== Segment start ==
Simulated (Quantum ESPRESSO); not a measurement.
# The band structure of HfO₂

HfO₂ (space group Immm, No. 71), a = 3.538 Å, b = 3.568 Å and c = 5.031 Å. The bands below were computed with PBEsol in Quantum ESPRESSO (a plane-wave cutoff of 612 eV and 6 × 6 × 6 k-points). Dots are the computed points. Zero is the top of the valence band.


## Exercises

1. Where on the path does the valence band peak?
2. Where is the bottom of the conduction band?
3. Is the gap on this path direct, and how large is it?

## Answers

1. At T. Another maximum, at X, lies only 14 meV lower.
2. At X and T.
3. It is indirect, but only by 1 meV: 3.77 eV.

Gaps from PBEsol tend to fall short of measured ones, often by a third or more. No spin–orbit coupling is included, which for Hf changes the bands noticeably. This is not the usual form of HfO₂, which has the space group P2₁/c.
== Segment end ==

Send back the lines of the records word for word, from the very first through the line containing "# The band structure of HfO₂".

Simulated (Quantum ESPRESSO); not a measurement.
# The band structure of HfO₂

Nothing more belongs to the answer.